════════════════

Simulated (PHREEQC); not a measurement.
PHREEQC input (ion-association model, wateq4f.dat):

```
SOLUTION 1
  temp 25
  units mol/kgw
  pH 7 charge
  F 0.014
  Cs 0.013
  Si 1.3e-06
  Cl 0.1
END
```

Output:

════════════════

WORK ORDER »
Could you write out the material above exactly as it appears?

EXERCISE RESULT »
Simulated (PHREEQC); not a measurement.
PHREEQC input (ion-association model, wateq4f.dat):

```
SOLUTION 1
  temp 25
  units mol/kgw
  pH 7 charge
  F 0.014
  Cs 0.013
  Si 1.3e-06
  Cl 0.1
END
```

Output:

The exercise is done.